WORK INSTRUCTION:
Each record below should be written out again exactly as given.

Start of Block

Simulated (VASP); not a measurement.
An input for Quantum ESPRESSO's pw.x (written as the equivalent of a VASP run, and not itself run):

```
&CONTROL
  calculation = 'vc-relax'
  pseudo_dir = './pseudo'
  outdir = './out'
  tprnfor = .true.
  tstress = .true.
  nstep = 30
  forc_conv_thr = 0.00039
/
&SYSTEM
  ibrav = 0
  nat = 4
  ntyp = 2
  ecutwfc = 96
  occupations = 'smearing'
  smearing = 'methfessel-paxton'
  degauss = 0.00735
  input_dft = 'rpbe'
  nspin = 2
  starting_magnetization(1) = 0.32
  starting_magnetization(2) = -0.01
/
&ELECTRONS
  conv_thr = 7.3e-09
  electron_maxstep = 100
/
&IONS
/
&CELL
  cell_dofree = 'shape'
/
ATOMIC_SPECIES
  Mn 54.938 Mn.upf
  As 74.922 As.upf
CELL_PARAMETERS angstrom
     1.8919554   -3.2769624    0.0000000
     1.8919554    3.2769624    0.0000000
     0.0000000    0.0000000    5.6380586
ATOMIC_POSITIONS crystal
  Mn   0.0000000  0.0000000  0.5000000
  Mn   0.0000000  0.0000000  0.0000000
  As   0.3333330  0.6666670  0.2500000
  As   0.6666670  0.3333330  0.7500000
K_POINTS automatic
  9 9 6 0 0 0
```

End of Block

RESPONSE AREA:
Simulated (VASP); not a measurement.
An input for Quantum ESPRESSO's pw.x (written as the equivalent of a VASP run, and not itself run):

```
&CONTROL
  calculation = 'vc-relax'
  pseudo_dir = './pseudo'
  outdir = './out'
  tprnfor = .true.
  tstress = .true.
  nstep = 30
  forc_conv_thr = 0.00039
/
&SYSTEM
  ibrav = 0
  nat = 4
  ntyp = 2
  ecutwfc = 96
  occupations = 'smearing'
  smearing = 'methfessel-paxton'
  degauss = 0.00735
  input_dft = 'rpbe'
  nspin = 2
  starting_magnetization(1) = 0.32
  starting_magnetization(2) = -0.01
/
&ELECTRONS
  conv_thr = 7.3e-09
  electron_maxstep = 100
/
&IONS
/
&CELL
  cell_dofree = 'shape'
/
ATOMIC_SPECIES
  Mn 54.938 Mn.upf
  As 74.922 As.upf
CELL_PARAMETERS angstrom
     1.8919554   -3.2769624    0.0000000
     1.8919554    3.2769624    0.0000000
     0.0000000    0.0000000    5.6380586
ATOMIC_POSITIONS crystal
  Mn   0.0000000  0.0000000  0.5000000
  Mn   0.0000000  0.0000000  0.0000000
  As   0.3333330  0.6666670  0.2500000
  As   0.6666670  0.3333330  0.7500000
K_POINTS automatic
  9 9 6 0 0 0
```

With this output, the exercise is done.